--- WORK ORDER ---
All of the data must be returned exactly as given.

Segment Start: GIVEN INFORMATION

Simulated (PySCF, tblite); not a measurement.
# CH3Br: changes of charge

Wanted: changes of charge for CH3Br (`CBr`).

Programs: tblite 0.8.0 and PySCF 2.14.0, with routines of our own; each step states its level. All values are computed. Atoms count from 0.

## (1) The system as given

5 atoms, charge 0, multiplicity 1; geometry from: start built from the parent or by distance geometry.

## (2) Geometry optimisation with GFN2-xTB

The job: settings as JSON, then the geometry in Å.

Segment End: GIVEN INFORMATION

--- RESULT ---
Simulated (PySCF, tblite); not a measurement.
# CH3Br: changes of charge

Wanted: changes of charge for CH3Br (`CBr`).

Programs: tblite 0.8.0 and PySCF 2.14.0, with routines of our own; each step states its level. All values are computed. Atoms count from 0.

## (1) The system as given

5 atoms, charge 0, multiplicity 1; geometry from: start built from the parent or by distance geometry.

## (2) Geometry optimisation with GFN2-xTB

The job: settings as JSON, then the geometry in Å.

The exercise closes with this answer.